* Requirement
The full set of records below is to be reproduced without a single alteration.

* Dataset records
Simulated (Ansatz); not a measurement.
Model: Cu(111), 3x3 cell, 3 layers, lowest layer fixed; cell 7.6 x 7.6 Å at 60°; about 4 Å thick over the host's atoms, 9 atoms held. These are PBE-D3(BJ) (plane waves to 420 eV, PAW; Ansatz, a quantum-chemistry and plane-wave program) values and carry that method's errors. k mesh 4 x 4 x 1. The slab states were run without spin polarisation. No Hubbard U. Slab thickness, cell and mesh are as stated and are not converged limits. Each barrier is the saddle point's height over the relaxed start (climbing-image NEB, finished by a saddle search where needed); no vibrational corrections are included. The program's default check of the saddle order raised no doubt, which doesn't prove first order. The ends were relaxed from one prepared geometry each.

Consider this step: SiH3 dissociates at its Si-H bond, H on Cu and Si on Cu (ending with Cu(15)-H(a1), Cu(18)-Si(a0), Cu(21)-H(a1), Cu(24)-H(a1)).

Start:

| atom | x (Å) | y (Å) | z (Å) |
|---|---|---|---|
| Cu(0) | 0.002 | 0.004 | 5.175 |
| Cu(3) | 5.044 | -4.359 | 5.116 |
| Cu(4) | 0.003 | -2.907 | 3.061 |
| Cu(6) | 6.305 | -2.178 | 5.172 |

* Exercise solution
Simulated (Ansatz); not a measurement.
Model: Cu(111), 3x3 cell, 3 layers, lowest layer fixed; cell 7.6 x 7.6 Å at 60°; about 4 Å thick over the host's atoms, 9 atoms held. These are PBE-D3(BJ) (plane waves to 420 eV, PAW; Ansatz, a quantum-chemistry and plane-wave program) values and carry that method's errors. k mesh 4 x 4 x 1. The slab states were run without spin polarisation. No Hubbard U. Slab thickness, cell and mesh are as stated and are not converged limits. Each barrier is the saddle point's height over the relaxed start (climbing-image NEB, finished by a saddle search where needed); no vibrational corrections are included. The program's default check of the saddle order raised no doubt, which doesn't prove first order. The ends were relaxed from one prepared geometry each.

Consider this step: SiH3 dissociates at its Si-H bond, H on Cu and Si on Cu (ending with Cu(15)-H(a1), Cu(18)-Si(a0), Cu(21)-H(a1), Cu(24)-H(a1)).

Start:

| atom | x (Å) | y (Å) | z (Å) |
|---|---|---|---|
| Cu(0) | 0.002 | 0.004 | 5.175 |
| Cu(3) | 5.044 | -4.359 | 5.116 |
| Cu(4) | 0.003 | -2.907 | 3.061 |
| Cu(6) | 6.305 | -2.178 | 5.172 |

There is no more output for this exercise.